Requirement –
Write out all of the entries exactly, please.

(The data Opens)

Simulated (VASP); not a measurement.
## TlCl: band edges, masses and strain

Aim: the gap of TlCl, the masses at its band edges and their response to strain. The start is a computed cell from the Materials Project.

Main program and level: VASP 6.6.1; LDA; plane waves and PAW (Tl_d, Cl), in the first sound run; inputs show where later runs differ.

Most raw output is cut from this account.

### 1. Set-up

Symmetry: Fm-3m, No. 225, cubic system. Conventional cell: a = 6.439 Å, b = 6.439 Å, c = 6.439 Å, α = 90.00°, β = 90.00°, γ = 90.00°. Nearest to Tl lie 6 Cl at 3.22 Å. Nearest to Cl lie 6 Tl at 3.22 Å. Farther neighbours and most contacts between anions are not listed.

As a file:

(The data Closes)

Result –
Simulated (VASP); not a measurement.
## TlCl: band edges, masses and strain

Aim: the gap of TlCl, the masses at its band edges and their response to strain. The start is a computed cell from the Materials Project.

Main program and level: VASP 6.6.1; LDA; plane waves and PAW (Tl_d, Cl), in the first sound run; inputs show where later runs differ.

Most raw output is cut from this account.

### 1. Set-up

Symmetry: Fm-3m, No. 225, cubic system. Conventional cell: a = 6.439 Å, b = 6.439 Å, c = 6.439 Å, α = 90.00°, β = 90.00°, γ = 90.00°. Nearest to Tl lie 6 Cl at 3.22 Å. Nearest to Cl lie 6 Tl at 3.22 Å. Farther neighbours and most contacts between anions are not listed.

As a file:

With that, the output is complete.